(PROVIDED DATA)
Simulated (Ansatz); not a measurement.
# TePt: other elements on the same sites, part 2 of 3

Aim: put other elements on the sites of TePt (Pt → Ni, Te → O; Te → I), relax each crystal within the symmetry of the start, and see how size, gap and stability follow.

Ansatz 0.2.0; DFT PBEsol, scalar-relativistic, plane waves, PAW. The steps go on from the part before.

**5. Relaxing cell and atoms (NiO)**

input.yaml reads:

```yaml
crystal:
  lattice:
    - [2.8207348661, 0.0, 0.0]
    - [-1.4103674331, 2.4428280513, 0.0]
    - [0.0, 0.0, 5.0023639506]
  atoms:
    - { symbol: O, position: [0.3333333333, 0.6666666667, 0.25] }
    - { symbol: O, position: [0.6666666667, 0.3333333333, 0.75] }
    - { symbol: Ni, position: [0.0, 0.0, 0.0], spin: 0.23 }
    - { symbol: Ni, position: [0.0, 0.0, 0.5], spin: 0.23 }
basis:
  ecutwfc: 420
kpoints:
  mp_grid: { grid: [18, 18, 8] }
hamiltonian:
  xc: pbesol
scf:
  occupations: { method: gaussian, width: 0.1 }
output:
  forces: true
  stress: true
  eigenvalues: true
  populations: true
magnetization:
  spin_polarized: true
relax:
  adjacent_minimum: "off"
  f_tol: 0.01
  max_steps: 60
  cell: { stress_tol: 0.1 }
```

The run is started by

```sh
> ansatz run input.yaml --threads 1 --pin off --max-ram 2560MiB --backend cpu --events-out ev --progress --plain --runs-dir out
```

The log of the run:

(WORK INSTRUCTION) Would you please transcribe the lines above exactly, starting with the first line of the material and ending with the line that has "Ansatz 0.2.0; DFT"?

(EXERCISE ANSWER)
Simulated (Ansatz); not a measurement.
# TePt: other elements on the same sites, part 2 of 3

Aim: put other elements on the sites of TePt (Pt → Ni, Te → O; Te → I), relax each crystal within the symmetry of the start, and see how size, gap and stability follow.

Ansatz 0.2.0; DFT PBEsol, scalar-relativistic, plane waves, PAW. The steps go on from the part before.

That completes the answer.